——————————

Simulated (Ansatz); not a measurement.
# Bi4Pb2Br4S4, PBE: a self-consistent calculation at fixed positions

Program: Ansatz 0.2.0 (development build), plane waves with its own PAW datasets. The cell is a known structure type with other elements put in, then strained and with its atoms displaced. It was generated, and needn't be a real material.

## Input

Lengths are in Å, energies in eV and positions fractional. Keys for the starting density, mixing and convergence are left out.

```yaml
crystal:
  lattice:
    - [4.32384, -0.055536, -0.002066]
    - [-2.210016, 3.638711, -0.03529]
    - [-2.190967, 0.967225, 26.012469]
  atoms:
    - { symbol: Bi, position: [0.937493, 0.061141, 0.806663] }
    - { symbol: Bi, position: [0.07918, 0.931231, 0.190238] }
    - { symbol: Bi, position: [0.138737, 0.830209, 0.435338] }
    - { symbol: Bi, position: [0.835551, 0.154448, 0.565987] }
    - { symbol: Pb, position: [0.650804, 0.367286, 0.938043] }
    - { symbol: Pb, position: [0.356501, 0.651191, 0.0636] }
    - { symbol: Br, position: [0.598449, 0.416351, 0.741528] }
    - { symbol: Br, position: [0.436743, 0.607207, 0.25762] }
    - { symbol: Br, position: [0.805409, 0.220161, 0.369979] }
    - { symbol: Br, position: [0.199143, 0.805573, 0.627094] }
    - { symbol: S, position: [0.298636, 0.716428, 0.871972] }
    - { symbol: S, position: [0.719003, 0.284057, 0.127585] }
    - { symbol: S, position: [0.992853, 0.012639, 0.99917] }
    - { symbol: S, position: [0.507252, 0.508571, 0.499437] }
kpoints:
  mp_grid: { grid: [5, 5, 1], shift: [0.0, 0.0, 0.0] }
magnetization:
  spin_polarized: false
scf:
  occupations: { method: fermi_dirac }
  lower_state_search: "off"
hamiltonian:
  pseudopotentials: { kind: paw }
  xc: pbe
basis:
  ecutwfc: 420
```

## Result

——————————

WORK INSTRUCTION — Each line from the start of the listing above through the line containing "# Bi4Pb2Br4S4, PBE: a" must be reproduced exactly. Leave out the rest.

ANSWER BOX —
Simulated (Ansatz); not a measurement.
# Bi4Pb2Br4S4, PBE: a self-consistent calculation at fixed positions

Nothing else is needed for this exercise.